*Task item*:
Only the lines from the top of the material through the line containing "the smearing closes." should be restated, each one exactly.

*Source data*:
=== Begin Enclosure ===
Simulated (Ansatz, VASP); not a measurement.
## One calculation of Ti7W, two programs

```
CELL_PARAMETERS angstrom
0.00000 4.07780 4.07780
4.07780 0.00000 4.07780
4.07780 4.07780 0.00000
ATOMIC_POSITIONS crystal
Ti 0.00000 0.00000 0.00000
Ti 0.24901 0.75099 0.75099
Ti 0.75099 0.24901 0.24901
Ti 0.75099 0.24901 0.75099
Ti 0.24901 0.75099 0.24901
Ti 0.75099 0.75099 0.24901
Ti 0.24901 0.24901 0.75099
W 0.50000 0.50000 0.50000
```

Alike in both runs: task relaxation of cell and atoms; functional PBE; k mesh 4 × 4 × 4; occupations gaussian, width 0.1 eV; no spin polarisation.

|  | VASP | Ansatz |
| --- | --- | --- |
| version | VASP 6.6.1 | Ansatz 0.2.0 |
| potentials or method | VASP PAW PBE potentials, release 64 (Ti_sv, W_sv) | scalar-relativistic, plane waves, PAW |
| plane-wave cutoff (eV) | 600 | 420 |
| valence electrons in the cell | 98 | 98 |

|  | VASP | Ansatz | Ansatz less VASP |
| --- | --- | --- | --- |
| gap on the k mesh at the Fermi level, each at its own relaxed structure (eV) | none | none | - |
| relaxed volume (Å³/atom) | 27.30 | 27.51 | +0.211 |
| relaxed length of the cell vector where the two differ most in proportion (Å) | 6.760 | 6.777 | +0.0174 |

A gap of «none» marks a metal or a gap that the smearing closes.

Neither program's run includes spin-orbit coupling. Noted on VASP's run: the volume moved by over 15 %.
=== End Enclosure ===

*Problem solution*:
Simulated (Ansatz, VASP); not a measurement.
## One calculation of Ti7W, two programs

```
CELL_PARAMETERS angstrom
0.00000 4.07780 4.07780
4.07780 0.00000 4.07780
4.07780 4.07780 0.00000
ATOMIC_POSITIONS crystal
Ti 0.00000 0.00000 0.00000
Ti 0.24901 0.75099 0.75099
Ti 0.75099 0.24901 0.24901
Ti 0.75099 0.24901 0.75099
Ti 0.24901 0.75099 0.24901
Ti 0.75099 0.75099 0.24901
Ti 0.24901 0.24901 0.75099
W 0.50000 0.50000 0.50000
```

Alike in both runs: task relaxation of cell and atoms; functional PBE; k mesh 4 × 4 × 4; occupations gaussian, width 0.1 eV; no spin polarisation.

|  | VASP | Ansatz |
| --- | --- | --- |
| version | VASP 6.6.1 | Ansatz 0.2.0 |
| potentials or method | VASP PAW PBE potentials, release 64 (Ti_sv, W_sv) | scalar-relativistic, plane waves, PAW |
| plane-wave cutoff (eV) | 600 | 420 |
| valence electrons in the cell | 98 | 98 |

|  | VASP | Ansatz | Ansatz less VASP |
| --- | --- | --- | --- |
| gap on the k mesh at the Fermi level, each at its own relaxed structure (eV) | none | none | - |
| relaxed volume (Å³/atom) | 27.30 | 27.51 | +0.211 |
| relaxed length of the cell vector where the two differ most in proportion (Å) | 6.760 | 6.777 | +0.0174 |

A gap of «none» marks a metal or a gap that the smearing closes.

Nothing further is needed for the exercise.